WORK INSTRUCTION: The data follows. Retype every entry exactly.

DATA TO EXAMINE:
((
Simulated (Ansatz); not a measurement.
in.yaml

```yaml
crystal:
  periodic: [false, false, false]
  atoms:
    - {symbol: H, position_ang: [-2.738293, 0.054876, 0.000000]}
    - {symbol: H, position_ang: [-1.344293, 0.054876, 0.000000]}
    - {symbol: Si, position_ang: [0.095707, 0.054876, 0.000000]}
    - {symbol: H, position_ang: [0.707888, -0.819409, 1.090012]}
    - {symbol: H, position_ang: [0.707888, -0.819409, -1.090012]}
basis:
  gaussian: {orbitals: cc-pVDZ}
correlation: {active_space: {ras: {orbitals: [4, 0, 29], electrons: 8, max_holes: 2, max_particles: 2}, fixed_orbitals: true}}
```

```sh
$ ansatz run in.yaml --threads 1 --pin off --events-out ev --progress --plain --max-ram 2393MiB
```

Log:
))

RESULT:
Simulated (Ansatz); not a measurement.
in.yaml

```yaml
crystal:
  periodic: [false, false, false]
  atoms:
    - {symbol: H, position_ang: [-2.738293, 0.054876, 0.000000]}
    - {symbol: H, position_ang: [-1.344293, 0.054876, 0.000000]}
    - {symbol: Si, position_ang: [0.095707, 0.054876, 0.000000]}
    - {symbol: H, position_ang: [0.707888, -0.819409, 1.090012]}
    - {symbol: H, position_ang: [0.707888, -0.819409, -1.090012]}
basis:
  gaussian: {orbitals: cc-pVDZ}
correlation: {active_space: {ras: {orbitals: [4, 0, 29], electrons: 8, max_holes: 2, max_particles: 2}, fixed_orbitals: true}}
```

```sh
$ ansatz run in.yaml --threads 1 --pin off --events-out ev --progress --plain --max-ram 2393MiB
```

Log:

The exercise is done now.